■ Work request ■
From the top of the entries below through the line containing "Output of the", return every line exactly as written, please, and stop there.

■ Listed entries ■
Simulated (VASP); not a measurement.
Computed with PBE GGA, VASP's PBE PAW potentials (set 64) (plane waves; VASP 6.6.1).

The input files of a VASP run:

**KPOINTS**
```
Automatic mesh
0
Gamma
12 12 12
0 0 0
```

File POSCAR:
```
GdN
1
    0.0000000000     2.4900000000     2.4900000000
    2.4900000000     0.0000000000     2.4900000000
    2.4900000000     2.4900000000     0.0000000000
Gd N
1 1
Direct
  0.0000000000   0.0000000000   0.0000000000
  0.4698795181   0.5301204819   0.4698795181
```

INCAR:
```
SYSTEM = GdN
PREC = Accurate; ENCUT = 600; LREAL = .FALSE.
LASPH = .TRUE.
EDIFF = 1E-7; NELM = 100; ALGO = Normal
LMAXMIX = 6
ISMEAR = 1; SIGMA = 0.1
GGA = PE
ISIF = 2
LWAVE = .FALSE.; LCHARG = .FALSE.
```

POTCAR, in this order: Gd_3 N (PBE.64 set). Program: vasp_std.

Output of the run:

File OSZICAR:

■ Your solution ■
Simulated (VASP); not a measurement.
Computed with PBE GGA, VASP's PBE PAW potentials (set 64) (plane waves; VASP 6.6.1).

The input files of a VASP run:

**KPOINTS**
```
Automatic mesh
0
Gamma
12 12 12
0 0 0
```

File POSCAR:
```
GdN
1
    0.0000000000     2.4900000000     2.4900000000
    2.4900000000     0.0000000000     2.4900000000
    2.4900000000     2.4900000000     0.0000000000
Gd N
1 1
Direct
  0.0000000000   0.0000000000   0.0000000000
  0.4698795181   0.5301204819   0.4698795181
```

INCAR:
```
SYSTEM = GdN
PREC = Accurate; ENCUT = 600; LREAL = .FALSE.
LASPH = .TRUE.
EDIFF = 1E-7; NELM = 100; ALGO = Normal
LMAXMIX = 6
ISMEAR = 1; SIGMA = 0.1
GGA = PE
ISIF = 2
LWAVE = .FALSE.; LCHARG = .FALSE.
```

POTCAR, in this order: Gd_3 N (PBE.64 set). Program: vasp_std.

Output of the run:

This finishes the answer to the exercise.